** Dataset records follows **

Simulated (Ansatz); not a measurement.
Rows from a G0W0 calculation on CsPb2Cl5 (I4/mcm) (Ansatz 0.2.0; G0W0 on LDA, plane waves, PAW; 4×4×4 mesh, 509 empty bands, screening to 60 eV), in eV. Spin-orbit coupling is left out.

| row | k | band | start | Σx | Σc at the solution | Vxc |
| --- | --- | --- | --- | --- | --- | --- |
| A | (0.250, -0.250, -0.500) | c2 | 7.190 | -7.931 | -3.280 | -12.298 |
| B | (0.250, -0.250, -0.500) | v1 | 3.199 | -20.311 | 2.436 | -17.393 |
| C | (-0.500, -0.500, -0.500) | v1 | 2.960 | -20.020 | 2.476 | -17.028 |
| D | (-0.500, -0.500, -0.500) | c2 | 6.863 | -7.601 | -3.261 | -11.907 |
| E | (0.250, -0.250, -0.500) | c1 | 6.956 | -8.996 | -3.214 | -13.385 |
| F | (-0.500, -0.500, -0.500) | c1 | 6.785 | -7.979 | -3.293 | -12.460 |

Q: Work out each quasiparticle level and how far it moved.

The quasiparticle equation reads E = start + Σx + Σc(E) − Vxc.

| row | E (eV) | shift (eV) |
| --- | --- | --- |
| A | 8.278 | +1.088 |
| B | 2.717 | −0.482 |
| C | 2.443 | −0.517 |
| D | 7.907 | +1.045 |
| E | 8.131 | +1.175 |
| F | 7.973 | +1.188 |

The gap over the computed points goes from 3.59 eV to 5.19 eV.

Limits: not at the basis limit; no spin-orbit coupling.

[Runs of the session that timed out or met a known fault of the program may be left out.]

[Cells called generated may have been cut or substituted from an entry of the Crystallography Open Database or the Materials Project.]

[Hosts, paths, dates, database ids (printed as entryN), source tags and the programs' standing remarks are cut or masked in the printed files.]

** End of Dataset records **

Transcribe, word for word, the data above from its first line through the line with "[Runs of the", and include nothing else.

Simulated (Ansatz); not a measurement.
Rows from a G0W0 calculation on CsPb2Cl5 (I4/mcm) (Ansatz 0.2.0; G0W0 on LDA, plane waves, PAW; 4×4×4 mesh, 509 empty bands, screening to 60 eV), in eV. Spin-orbit coupling is left out.

| row | k | band | start | Σx | Σc at the solution | Vxc |
| --- | --- | --- | --- | --- | --- | --- |
| A | (0.250, -0.250, -0.500) | c2 | 7.190 | -7.931 | -3.280 | -12.298 |
| B | (0.250, -0.250, -0.500) | v1 | 3.199 | -20.311 | 2.436 | -17.393 |
| C | (-0.500, -0.500, -0.500) | v1 | 2.960 | -20.020 | 2.476 | -17.028 |
| D | (-0.500, -0.500, -0.500) | c2 | 6.863 | -7.601 | -3.261 | -11.907 |
| E | (0.250, -0.250, -0.500) | c1 | 6.956 | -8.996 | -3.214 | -13.385 |
| F | (-0.500, -0.500, -0.500) | c1 | 6.785 | -7.979 | -3.293 | -12.460 |

Q: Work out each quasiparticle level and how far it moved.

The quasiparticle equation reads E = start + Σx + Σc(E) − Vxc.

| row | E (eV) | shift (eV) |
| --- | --- | --- |
| A | 8.278 | +1.088 |
| B | 2.717 | −0.482 |
| C | 2.443 | −0.517 |
| D | 7.907 | +1.045 |
| E | 8.131 | +1.175 |
| F | 7.973 | +1.188 |

The gap over the computed points goes from 3.59 eV to 5.19 eV.

Limits: not at the basis limit; no spin-orbit coupling.

[Runs of the session that timed out or met a known fault of the program may be left out.]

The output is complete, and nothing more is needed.